(Excerpted records Opens)
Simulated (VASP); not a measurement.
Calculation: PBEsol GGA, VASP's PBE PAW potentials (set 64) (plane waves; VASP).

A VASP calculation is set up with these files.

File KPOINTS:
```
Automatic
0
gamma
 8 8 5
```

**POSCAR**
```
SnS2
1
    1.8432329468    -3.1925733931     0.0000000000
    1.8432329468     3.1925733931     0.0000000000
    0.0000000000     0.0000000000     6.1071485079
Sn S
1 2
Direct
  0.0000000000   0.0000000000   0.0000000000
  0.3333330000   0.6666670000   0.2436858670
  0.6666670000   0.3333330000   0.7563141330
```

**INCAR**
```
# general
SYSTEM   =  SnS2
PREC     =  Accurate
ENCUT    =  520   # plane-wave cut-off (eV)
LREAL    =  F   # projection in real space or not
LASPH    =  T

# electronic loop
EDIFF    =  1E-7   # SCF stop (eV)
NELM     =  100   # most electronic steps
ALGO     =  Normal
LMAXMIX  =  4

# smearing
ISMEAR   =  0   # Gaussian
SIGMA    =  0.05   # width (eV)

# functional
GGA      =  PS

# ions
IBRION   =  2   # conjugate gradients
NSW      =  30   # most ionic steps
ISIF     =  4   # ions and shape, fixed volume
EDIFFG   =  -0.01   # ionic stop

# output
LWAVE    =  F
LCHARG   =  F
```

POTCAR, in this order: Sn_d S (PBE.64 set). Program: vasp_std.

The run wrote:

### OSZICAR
(Excerpted records Closes)

[Work item] Leaving nothing out, print each line above exactly.

[Task solution]
Simulated (VASP); not a measurement.
Calculation: PBEsol GGA, VASP's PBE PAW potentials (set 64) (plane waves; VASP).

A VASP calculation is set up with these files.

File KPOINTS:
```
Automatic
0
gamma
 8 8 5
```

**POSCAR**
```
SnS2
1
    1.8432329468    -3.1925733931     0.0000000000
    1.8432329468     3.1925733931     0.0000000000
    0.0000000000     0.0000000000     6.1071485079
Sn S
1 2
Direct
  0.0000000000   0.0000000000   0.0000000000
  0.3333330000   0.6666670000   0.2436858670
  0.6666670000   0.3333330000   0.7563141330
```

**INCAR**
```
# general
SYSTEM   =  SnS2
PREC     =  Accurate
ENCUT    =  520   # plane-wave cut-off (eV)
LREAL    =  F   # projection in real space or not
LASPH    =  T

# electronic loop
EDIFF    =  1E-7   # SCF stop (eV)
NELM     =  100   # most electronic steps
ALGO     =  Normal
LMAXMIX  =  4

# smearing
ISMEAR   =  0   # Gaussian
SIGMA    =  0.05   # width (eV)

# functional
GGA      =  PS

# ions
IBRION   =  2   # conjugate gradients
NSW      =  30   # most ionic steps
ISIF     =  4   # ions and shape, fixed volume
EDIFFG   =  -0.01   # ionic stop

# output
LWAVE    =  F
LCHARG   =  F
```

POTCAR, in this order: Sn_d S (PBE.64 set). Program: vasp_std.

The run wrote:

### OSZICAR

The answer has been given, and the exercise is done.